_Exercise data:_
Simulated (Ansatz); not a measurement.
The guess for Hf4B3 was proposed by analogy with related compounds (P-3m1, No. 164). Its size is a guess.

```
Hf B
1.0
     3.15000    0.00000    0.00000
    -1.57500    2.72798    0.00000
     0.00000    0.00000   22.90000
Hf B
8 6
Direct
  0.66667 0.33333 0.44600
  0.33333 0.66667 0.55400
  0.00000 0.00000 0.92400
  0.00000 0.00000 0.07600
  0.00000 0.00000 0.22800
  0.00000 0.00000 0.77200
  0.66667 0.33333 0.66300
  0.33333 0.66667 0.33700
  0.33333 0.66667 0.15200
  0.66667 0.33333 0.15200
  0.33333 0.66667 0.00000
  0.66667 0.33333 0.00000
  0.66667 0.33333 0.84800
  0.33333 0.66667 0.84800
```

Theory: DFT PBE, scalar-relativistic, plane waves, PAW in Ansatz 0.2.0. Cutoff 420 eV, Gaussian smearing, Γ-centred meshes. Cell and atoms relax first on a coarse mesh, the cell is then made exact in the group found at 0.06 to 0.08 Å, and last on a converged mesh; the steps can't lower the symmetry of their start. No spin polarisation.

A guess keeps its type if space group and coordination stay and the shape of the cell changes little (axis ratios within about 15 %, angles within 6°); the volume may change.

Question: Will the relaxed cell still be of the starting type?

_Brief:_
Your task is to restate every record word for word.

_Answer box:_
Simulated (Ansatz); not a measurement.
The guess for Hf4B3 was proposed by analogy with related compounds (P-3m1, No. 164). Its size is a guess.

```
Hf B
1.0
     3.15000    0.00000    0.00000
    -1.57500    2.72798    0.00000
     0.00000    0.00000   22.90000
Hf B
8 6
Direct
  0.66667 0.33333 0.44600
  0.33333 0.66667 0.55400
  0.00000 0.00000 0.92400
  0.00000 0.00000 0.07600
  0.00000 0.00000 0.22800
  0.00000 0.00000 0.77200
  0.66667 0.33333 0.66300
  0.33333 0.66667 0.33700
  0.33333 0.66667 0.15200
  0.66667 0.33333 0.15200
  0.33333 0.66667 0.00000
  0.66667 0.33333 0.00000
  0.66667 0.33333 0.84800
  0.33333 0.66667 0.84800
```

Theory: DFT PBE, scalar-relativistic, plane waves, PAW in Ansatz 0.2.0. Cutoff 420 eV, Gaussian smearing, Γ-centred meshes. Cell and atoms relax first on a coarse mesh, the cell is then made exact in the group found at 0.06 to 0.08 Å, and last on a converged mesh; the steps can't lower the symmetry of their start. No spin polarisation.

A guess keeps its type if space group and coordination stay and the shape of the cell changes little (axis ratios within about 15 %, angles within 6°); the volume may change.

Question: Will the relaxed cell still be of the starting type?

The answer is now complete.